WORK ITEM: Repeat each entry below exactly as it stands.

━━━
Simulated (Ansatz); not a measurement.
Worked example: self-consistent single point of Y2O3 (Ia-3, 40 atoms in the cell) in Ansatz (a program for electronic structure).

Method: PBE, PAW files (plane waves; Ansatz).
━━━

ANSWER BOX:
Simulated (Ansatz); not a measurement.
Worked example: self-consistent single point of Y2O3 (Ia-3, 40 atoms in the cell) in Ansatz (a program for electronic structure).

Method: PBE, PAW files (plane waves; Ansatz).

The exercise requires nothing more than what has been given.